___ Information supplied

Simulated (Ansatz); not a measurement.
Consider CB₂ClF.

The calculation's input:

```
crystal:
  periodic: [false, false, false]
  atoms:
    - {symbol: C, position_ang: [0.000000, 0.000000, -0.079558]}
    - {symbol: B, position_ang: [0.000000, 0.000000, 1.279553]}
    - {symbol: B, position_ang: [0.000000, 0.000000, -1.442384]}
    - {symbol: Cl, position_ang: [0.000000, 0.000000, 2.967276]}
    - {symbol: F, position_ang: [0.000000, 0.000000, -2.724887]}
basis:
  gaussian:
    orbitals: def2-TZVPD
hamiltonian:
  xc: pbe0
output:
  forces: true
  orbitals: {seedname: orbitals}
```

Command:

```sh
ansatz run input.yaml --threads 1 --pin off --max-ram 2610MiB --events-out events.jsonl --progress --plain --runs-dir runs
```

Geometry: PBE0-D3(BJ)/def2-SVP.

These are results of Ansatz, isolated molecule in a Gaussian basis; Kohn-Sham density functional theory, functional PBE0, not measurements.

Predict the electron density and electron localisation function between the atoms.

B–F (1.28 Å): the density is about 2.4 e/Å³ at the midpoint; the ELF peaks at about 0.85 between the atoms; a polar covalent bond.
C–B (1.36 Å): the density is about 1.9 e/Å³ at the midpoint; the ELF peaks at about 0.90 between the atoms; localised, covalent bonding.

______

Action item>
Exactly as they appear above, give the entries again.

Your solution>
Simulated (Ansatz); not a measurement.
Consider CB₂ClF.

The calculation's input:

```
crystal:
  periodic: [false, false, false]
  atoms:
    - {symbol: C, position_ang: [0.000000, 0.000000, -0.079558]}
    - {symbol: B, position_ang: [0.000000, 0.000000, 1.279553]}
    - {symbol: B, position_ang: [0.000000, 0.000000, -1.442384]}
    - {symbol: Cl, position_ang: [0.000000, 0.000000, 2.967276]}
    - {symbol: F, position_ang: [0.000000, 0.000000, -2.724887]}
basis:
  gaussian:
    orbitals: def2-TZVPD
hamiltonian:
  xc: pbe0
output:
  forces: true
  orbitals: {seedname: orbitals}
```

Command:

```sh
ansatz run input.yaml --threads 1 --pin off --max-ram 2610MiB --events-out events.jsonl --progress --plain --runs-dir runs
```

Geometry: PBE0-D3(BJ)/def2-SVP.

These are results of Ansatz, isolated molecule in a Gaussian basis; Kohn-Sham density functional theory, functional PBE0, not measurements.

Predict the electron density and electron localisation function between the atoms.

B–F (1.28 Å): the density is about 2.4 e/Å³ at the midpoint; the ELF peaks at about 0.85 between the atoms; a polar covalent bond.
C–B (1.36 Å): the density is about 1.9 e/Å³ at the midpoint; the ELF peaks at about 0.90 between the atoms; localised, covalent bonding.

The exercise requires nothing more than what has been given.